[REQUIRED ACTION] Extract the complete listing and output it unchanged.

********

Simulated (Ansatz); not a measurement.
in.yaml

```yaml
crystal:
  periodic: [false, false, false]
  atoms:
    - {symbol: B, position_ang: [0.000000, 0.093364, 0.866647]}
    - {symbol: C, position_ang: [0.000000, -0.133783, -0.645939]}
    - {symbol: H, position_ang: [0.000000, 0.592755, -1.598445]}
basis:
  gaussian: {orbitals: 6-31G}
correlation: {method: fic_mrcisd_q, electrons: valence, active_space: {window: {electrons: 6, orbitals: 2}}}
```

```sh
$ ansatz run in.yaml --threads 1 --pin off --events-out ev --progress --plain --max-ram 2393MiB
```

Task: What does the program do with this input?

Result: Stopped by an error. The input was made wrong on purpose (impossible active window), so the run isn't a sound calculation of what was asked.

********

[EXERCISE ANSWER]
Simulated (Ansatz); not a measurement.
in.yaml

```yaml
crystal:
  periodic: [false, false, false]
  atoms:
    - {symbol: B, position_ang: [0.000000, 0.093364, 0.866647]}
    - {symbol: C, position_ang: [0.000000, -0.133783, -0.645939]}
    - {symbol: H, position_ang: [0.000000, 0.592755, -1.598445]}
basis:
  gaussian: {orbitals: 6-31G}
correlation: {method: fic_mrcisd_q, electrons: valence, active_space: {window: {electrons: 6, orbitals: 2}}}
```

```sh
$ ansatz run in.yaml --threads 1 --pin off --events-out ev --progress --plain --max-ram 2393MiB
```

Task: What does the program do with this input?

Result: Stopped by an error. The input was made wrong on purpose (impossible active window), so the run isn't a sound calculation of what was asked.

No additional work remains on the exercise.